═══ Given records

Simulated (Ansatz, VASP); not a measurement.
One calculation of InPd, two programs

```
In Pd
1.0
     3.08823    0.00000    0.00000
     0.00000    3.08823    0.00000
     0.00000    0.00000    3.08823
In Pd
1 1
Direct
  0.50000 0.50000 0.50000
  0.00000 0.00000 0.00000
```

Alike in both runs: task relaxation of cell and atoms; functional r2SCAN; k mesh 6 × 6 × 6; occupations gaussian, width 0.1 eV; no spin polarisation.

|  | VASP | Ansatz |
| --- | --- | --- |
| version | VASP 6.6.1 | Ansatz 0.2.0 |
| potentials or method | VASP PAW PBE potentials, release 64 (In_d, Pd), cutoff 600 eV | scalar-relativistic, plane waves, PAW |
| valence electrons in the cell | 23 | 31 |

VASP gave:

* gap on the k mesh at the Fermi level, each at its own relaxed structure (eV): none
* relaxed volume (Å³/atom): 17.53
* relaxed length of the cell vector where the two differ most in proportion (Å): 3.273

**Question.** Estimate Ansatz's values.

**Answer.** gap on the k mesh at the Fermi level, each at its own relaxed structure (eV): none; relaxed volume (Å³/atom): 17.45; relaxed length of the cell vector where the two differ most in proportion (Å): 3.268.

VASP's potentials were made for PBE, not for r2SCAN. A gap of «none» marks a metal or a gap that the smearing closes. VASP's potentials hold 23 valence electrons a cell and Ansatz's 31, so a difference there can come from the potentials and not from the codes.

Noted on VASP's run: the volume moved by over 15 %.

══════

■ Work request
Your output is to be the lines of the listing, exact and complete, starting at the first and ending with the line that contains "volume (Å³/atom): 17.53".

■ Answer area
Simulated (Ansatz, VASP); not a measurement.
One calculation of InPd, two programs

```
In Pd
1.0
     3.08823    0.00000    0.00000
     0.00000    3.08823    0.00000
     0.00000    0.00000    3.08823
In Pd
1 1
Direct
  0.50000 0.50000 0.50000
  0.00000 0.00000 0.00000
```

Alike in both runs: task relaxation of cell and atoms; functional r2SCAN; k mesh 6 × 6 × 6; occupations gaussian, width 0.1 eV; no spin polarisation.

|  | VASP | Ansatz |
| --- | --- | --- |
| version | VASP 6.6.1 | Ansatz 0.2.0 |
| potentials or method | VASP PAW PBE potentials, release 64 (In_d, Pd), cutoff 600 eV | scalar-relativistic, plane waves, PAW |
| valence electrons in the cell | 23 | 31 |

VASP gave:

* gap on the k mesh at the Fermi level, each at its own relaxed structure (eV): none
* relaxed volume (Å³/atom): 17.53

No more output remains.